-- DATA EXTRACT --

★ ★ ★ ★

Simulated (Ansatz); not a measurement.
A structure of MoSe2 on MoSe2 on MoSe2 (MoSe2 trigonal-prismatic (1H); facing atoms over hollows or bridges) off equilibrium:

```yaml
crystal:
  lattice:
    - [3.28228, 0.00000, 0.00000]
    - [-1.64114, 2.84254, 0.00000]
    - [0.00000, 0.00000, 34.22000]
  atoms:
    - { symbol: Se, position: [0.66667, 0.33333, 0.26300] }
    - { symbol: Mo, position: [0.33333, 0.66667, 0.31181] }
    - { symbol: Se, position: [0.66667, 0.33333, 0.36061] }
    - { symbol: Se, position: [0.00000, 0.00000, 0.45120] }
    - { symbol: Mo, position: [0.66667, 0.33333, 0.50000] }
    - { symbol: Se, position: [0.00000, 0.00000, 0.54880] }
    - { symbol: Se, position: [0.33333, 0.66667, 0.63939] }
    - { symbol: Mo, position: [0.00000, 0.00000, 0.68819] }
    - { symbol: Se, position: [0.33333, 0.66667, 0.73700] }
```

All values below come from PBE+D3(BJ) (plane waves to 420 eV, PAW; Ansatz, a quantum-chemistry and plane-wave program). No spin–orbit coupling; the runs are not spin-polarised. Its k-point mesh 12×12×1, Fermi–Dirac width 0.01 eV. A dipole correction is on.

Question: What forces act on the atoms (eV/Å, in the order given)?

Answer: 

★ ★ ★ ★

Repeat, exactly and in full, the records shown above.

-- RESULT --
Simulated (Ansatz); not a measurement.
A structure of MoSe2 on MoSe2 on MoSe2 (MoSe2 trigonal-prismatic (1H); facing atoms over hollows or bridges) off equilibrium:

```yaml
crystal:
  lattice:
    - [3.28228, 0.00000, 0.00000]
    - [-1.64114, 2.84254, 0.00000]
    - [0.00000, 0.00000, 34.22000]
  atoms:
    - { symbol: Se, position: [0.66667, 0.33333, 0.26300] }
    - { symbol: Mo, position: [0.33333, 0.66667, 0.31181] }
    - { symbol: Se, position: [0.66667, 0.33333, 0.36061] }
    - { symbol: Se, position: [0.00000, 0.00000, 0.45120] }
    - { symbol: Mo, position: [0.66667, 0.33333, 0.50000] }
    - { symbol: Se, position: [0.00000, 0.00000, 0.54880] }
    - { symbol: Se, position: [0.33333, 0.66667, 0.63939] }
    - { symbol: Mo, position: [0.00000, 0.00000, 0.68819] }
    - { symbol: Se, position: [0.33333, 0.66667, 0.73700] }
```

All values below come from PBE+D3(BJ) (plane waves to 420 eV, PAW; Ansatz, a quantum-chemistry and plane-wave program). No spin–orbit coupling; the runs are not spin-polarised. Its k-point mesh 12×12×1, Fermi–Dirac width 0.01 eV. A dipole correction is on.

Question: What forces act on the atoms (eV/Å, in the order given)?

Answer: 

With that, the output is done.